**RECORDS PROVIDED**.
* * * * * * * * *

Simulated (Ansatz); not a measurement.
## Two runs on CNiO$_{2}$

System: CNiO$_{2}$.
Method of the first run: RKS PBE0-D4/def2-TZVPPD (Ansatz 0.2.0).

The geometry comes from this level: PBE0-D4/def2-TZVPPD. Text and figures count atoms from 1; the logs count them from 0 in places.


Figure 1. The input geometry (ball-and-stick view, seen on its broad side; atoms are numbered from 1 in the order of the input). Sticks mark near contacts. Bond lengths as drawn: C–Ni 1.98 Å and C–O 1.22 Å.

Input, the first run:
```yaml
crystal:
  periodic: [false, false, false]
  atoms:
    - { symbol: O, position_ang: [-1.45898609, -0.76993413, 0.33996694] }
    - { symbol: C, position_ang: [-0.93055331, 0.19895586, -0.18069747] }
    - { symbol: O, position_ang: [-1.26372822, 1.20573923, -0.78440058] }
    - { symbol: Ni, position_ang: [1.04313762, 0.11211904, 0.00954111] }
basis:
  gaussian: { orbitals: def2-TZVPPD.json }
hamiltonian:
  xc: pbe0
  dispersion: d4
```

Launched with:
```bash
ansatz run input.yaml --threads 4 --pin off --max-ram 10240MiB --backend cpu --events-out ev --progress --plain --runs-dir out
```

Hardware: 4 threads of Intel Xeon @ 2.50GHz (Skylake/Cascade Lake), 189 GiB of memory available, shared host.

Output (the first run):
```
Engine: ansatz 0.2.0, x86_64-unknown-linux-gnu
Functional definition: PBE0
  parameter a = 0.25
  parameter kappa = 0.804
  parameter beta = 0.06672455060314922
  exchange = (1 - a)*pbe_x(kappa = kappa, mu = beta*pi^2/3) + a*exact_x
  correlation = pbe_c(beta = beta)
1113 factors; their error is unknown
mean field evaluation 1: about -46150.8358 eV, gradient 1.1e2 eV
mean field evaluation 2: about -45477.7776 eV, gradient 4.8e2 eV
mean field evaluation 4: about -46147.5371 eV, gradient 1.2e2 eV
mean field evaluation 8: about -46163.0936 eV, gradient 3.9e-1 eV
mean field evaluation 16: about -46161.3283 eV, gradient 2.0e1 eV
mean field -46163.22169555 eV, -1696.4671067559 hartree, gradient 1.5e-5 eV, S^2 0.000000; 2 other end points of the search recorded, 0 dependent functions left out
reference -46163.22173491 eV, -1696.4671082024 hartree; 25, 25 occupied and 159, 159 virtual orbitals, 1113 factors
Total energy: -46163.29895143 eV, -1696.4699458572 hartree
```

* * * * * * * * *

Begin at the first line of the records above and restate each line word for word, stopping after the line with "The geometry comes".

Simulated (Ansatz); not a measurement.
## Two runs on CNiO$_{2}$

System: CNiO$_{2}$.
Method of the first run: RKS PBE0-D4/def2-TZVPPD (Ansatz 0.2.0).

The geometry comes from this level: PBE0-D4/def2-TZVPPD. Text and figures count atoms from 1; the logs count them from 0 in places.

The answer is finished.